REQUIRED ACTION
The records that appear below are to be restated word for word.

(Beginning of DATA SHOWN)

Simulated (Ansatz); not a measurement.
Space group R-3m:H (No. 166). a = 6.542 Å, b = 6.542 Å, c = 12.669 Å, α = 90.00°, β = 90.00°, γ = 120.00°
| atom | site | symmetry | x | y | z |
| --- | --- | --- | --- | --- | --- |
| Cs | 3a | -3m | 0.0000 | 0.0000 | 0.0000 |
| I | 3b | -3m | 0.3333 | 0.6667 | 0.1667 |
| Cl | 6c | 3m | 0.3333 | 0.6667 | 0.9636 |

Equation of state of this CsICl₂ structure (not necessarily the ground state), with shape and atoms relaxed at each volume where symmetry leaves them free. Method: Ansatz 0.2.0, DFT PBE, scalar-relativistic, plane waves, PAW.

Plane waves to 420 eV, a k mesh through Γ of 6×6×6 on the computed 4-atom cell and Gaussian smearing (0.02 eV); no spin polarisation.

(End of DATA SHOWN)

EXERCISE RESULT
Simulated (Ansatz); not a measurement.
Space group R-3m:H (No. 166). a = 6.542 Å, b = 6.542 Å, c = 12.669 Å, α = 90.00°, β = 90.00°, γ = 120.00°
| atom | site | symmetry | x | y | z |
| --- | --- | --- | --- | --- | --- |
| Cs | 3a | -3m | 0.0000 | 0.0000 | 0.0000 |
| I | 3b | -3m | 0.3333 | 0.6667 | 0.1667 |
| Cl | 6c | 3m | 0.3333 | 0.6667 | 0.9636 |

Equation of state of this CsICl₂ structure (not necessarily the ground state), with shape and atoms relaxed at each volume where symmetry leaves them free. Method: Ansatz 0.2.0, DFT PBE, scalar-relativistic, plane waves, PAW.

Plane waves to 420 eV, a k mesh through Γ of 6×6×6 on the computed 4-atom cell and Gaussian smearing (0.02 eV); no spin polarisation.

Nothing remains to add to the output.